Work task:
The expected result is the material below, reproduced exactly from its first line through the line containing "Computed with DFT".

====== Data extract

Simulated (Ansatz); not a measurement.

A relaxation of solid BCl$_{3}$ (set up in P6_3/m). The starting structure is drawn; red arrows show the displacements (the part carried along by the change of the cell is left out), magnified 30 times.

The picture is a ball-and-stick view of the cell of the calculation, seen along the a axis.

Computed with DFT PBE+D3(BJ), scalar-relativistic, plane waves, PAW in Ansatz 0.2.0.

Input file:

============

Task solution:
Simulated (Ansatz); not a measurement.

A relaxation of solid BCl$_{3}$ (set up in P6_3/m). The starting structure is drawn; red arrows show the displacements (the part carried along by the change of the cell is left out), magnified 30 times.

The picture is a ball-and-stick view of the cell of the calculation, seen along the a axis.

Computed with DFT PBE+D3(BJ), scalar-relativistic, plane waves, PAW in Ansatz 0.2.0.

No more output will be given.